### Exercise data
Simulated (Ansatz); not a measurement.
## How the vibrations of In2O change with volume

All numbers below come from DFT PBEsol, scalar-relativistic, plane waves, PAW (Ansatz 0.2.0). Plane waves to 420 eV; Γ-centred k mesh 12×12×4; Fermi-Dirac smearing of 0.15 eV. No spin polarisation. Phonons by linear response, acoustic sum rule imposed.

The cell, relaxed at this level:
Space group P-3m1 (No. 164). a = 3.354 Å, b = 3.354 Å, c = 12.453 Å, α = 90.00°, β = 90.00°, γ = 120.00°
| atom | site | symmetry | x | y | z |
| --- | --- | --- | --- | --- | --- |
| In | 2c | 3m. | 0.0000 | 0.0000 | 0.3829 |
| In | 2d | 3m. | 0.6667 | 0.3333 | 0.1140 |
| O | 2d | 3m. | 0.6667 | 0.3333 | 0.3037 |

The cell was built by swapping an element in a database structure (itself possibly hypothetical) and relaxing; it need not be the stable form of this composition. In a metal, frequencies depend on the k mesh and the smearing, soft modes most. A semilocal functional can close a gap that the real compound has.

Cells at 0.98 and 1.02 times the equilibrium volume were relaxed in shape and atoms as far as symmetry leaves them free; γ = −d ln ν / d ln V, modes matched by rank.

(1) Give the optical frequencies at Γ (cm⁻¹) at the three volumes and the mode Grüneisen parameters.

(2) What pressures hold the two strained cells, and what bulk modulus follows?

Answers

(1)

### Task item
Above are some records; copy exactly the lines from the one with "## How the vibrations" through the one with "(1) Give the", both included, and no others.

### Answer box
## How the vibrations of In2O change with volume

All numbers below come from DFT PBEsol, scalar-relativistic, plane waves, PAW (Ansatz 0.2.0). Plane waves to 420 eV; Γ-centred k mesh 12×12×4; Fermi-Dirac smearing of 0.15 eV. No spin polarisation. Phonons by linear response, acoustic sum rule imposed.

The cell, relaxed at this level:
Space group P-3m1 (No. 164). a = 3.354 Å, b = 3.354 Å, c = 12.453 Å, α = 90.00°, β = 90.00°, γ = 120.00°
| atom | site | symmetry | x | y | z |
| --- | --- | --- | --- | --- | --- |
| In | 2c | 3m. | 0.0000 | 0.0000 | 0.3829 |
| In | 2d | 3m. | 0.6667 | 0.3333 | 0.1140 |
| O | 2d | 3m. | 0.6667 | 0.3333 | 0.3037 |

The cell was built by swapping an element in a database structure (itself possibly hypothetical) and relaxing; it need not be the stable form of this composition. In a metal, frequencies depend on the k mesh and the smearing, soft modes most. A semilocal functional can close a gap that the real compound has.

Cells at 0.98 and 1.02 times the equilibrium volume were relaxed in shape and atoms as far as symmetry leaves them free; γ = −d ln ν / d ln V, modes matched by rank.

(1) Give the optical frequencies at Γ (cm⁻¹) at the three volumes and the mode Grüneisen parameters.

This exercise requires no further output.